* **Work order**
Write out every line exactly, from the first line of the records below through the line that contains "This step combines".

* **Data extract**
=======
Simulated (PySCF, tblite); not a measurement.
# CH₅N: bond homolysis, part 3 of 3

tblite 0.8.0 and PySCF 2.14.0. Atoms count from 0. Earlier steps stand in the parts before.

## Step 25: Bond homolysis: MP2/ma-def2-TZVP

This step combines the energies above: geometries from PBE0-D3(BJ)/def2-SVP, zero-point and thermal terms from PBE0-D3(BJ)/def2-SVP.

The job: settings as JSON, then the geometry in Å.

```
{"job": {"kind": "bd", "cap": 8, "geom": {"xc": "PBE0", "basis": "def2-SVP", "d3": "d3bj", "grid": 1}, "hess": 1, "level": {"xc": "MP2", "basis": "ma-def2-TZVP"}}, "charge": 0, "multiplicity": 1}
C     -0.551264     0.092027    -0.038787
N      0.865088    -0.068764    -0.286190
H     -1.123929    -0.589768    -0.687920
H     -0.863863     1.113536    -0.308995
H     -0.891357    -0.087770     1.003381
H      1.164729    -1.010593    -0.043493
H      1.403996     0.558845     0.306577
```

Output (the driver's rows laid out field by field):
=======

* **Expected answer**
Simulated (PySCF, tblite); not a measurement.
# CH₅N: bond homolysis, part 3 of 3

tblite 0.8.0 and PySCF 2.14.0. Atoms count from 0. Earlier steps stand in the parts before.

## Step 25: Bond homolysis: MP2/ma-def2-TZVP

This step combines the energies above: geometries from PBE0-D3(BJ)/def2-SVP, zero-point and thermal terms from PBE0-D3(BJ)/def2-SVP.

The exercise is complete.